RECORDED DATA:
Content starts

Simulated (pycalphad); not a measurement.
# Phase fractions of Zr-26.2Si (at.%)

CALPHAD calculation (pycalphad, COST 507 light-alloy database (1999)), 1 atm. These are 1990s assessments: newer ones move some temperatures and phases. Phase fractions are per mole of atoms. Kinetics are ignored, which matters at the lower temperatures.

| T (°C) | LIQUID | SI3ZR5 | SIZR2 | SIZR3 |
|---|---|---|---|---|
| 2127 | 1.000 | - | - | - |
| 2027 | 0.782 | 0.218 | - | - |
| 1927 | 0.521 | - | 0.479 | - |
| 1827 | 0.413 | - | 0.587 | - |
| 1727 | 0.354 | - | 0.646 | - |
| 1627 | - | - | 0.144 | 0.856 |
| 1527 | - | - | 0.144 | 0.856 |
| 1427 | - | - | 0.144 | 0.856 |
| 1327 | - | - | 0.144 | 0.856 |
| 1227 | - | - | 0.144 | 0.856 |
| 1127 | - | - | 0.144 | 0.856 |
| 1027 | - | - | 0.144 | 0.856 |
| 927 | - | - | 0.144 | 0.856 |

Content ends

ACTION ITEM:
Once the listing has been read, copy every line of it exactly.

WRITTEN REPLY:
Simulated (pycalphad); not a measurement.
# Phase fractions of Zr-26.2Si (at.%)

CALPHAD calculation (pycalphad, COST 507 light-alloy database (1999)), 1 atm. These are 1990s assessments: newer ones move some temperatures and phases. Phase fractions are per mole of atoms. Kinetics are ignored, which matters at the lower temperatures.

| T (°C) | LIQUID | SI3ZR5 | SIZR2 | SIZR3 |
|---|---|---|---|---|
| 2127 | 1.000 | - | - | - |
| 2027 | 0.782 | 0.218 | - | - |
| 1927 | 0.521 | - | 0.479 | - |
| 1827 | 0.413 | - | 0.587 | - |
| 1727 | 0.354 | - | 0.646 | - |
| 1627 | - | - | 0.144 | 0.856 |
| 1527 | - | - | 0.144 | 0.856 |
| 1427 | - | - | 0.144 | 0.856 |
| 1327 | - | - | 0.144 | 0.856 |
| 1227 | - | - | 0.144 | 0.856 |
| 1127 | - | - | 0.144 | 0.856 |
| 1027 | - | - | 0.144 | 0.856 |
| 927 | - | - | 0.144 | 0.856 |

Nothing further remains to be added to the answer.